Find the line with "γ = 90.00° |" in the entries below. Repeat it, every following line, and the line with "The input that", exactly and with nothing added.

Dataset extract START

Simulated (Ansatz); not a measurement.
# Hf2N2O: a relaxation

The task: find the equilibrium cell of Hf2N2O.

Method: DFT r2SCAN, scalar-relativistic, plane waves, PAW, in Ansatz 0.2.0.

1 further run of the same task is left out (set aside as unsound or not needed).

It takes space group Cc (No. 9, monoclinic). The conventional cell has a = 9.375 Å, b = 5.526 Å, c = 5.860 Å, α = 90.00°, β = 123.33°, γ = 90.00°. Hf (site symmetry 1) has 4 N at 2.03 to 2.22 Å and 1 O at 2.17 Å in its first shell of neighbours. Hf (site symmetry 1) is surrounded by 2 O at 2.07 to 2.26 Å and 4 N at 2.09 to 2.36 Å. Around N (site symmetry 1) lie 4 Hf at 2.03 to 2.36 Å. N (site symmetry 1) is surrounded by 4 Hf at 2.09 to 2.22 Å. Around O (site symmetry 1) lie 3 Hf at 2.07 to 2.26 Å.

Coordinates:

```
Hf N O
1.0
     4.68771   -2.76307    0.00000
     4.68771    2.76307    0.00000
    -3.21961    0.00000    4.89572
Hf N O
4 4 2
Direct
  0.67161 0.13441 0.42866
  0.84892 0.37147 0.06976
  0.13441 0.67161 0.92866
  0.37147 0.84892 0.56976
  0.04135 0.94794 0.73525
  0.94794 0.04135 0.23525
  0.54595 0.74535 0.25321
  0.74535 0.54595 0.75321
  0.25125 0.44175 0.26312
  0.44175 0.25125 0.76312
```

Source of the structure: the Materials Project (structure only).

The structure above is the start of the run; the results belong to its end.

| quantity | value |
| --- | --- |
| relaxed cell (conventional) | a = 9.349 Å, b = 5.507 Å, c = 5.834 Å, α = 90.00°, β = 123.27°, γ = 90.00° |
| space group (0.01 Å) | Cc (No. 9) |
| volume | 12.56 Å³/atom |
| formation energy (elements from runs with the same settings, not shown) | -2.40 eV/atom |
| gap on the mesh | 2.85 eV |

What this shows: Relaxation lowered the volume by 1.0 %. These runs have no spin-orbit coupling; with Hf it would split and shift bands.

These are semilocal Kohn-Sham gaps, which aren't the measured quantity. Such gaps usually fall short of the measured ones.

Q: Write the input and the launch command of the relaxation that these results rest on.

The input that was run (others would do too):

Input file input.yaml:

Dataset extract END

# Response area:
| relaxed cell (conventional) | a = 9.349 Å, b = 5.507 Å, c = 5.834 Å, α = 90.00°, β = 123.27°, γ = 90.00° |
| space group (0.01 Å) | Cc (No. 9) |
| volume | 12.56 Å³/atom |
| formation energy (elements from runs with the same settings, not shown) | -2.40 eV/atom |
| gap on the mesh | 2.85 eV |

What this shows: Relaxation lowered the volume by 1.0 %. These runs have no spin-orbit coupling; with Hf it would split and shift bands.

These are semilocal Kohn-Sham gaps, which aren't the measured quantity. Such gaps usually fall short of the measured ones.

Q: Write the input and the launch command of the relaxation that these results rest on.

The input that was run (others would do too):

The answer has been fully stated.